___

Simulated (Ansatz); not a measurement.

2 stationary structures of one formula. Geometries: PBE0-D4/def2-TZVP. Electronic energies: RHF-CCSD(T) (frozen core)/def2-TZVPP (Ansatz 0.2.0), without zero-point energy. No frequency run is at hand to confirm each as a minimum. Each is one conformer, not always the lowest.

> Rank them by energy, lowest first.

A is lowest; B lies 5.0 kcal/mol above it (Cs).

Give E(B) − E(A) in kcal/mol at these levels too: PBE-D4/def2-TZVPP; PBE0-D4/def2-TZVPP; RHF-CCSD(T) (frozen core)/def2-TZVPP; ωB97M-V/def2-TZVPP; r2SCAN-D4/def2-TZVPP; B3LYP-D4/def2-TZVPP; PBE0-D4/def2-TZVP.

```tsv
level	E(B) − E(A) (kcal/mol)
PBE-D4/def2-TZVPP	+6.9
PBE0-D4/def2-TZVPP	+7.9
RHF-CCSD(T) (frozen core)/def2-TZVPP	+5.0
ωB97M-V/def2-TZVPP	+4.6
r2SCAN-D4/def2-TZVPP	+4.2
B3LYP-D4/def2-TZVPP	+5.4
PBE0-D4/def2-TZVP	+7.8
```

___

### Task item
From the first line of the records above to the line that contains "A is lowest;", quote each line exactly.

### Answer area
Simulated (Ansatz); not a measurement.

2 stationary structures of one formula. Geometries: PBE0-D4/def2-TZVP. Electronic energies: RHF-CCSD(T) (frozen core)/def2-TZVPP (Ansatz 0.2.0), without zero-point energy. No frequency run is at hand to confirm each as a minimum. Each is one conformer, not always the lowest.

> Rank them by energy, lowest first.

A is lowest; B lies 5.0 kcal/mol above it (Cs).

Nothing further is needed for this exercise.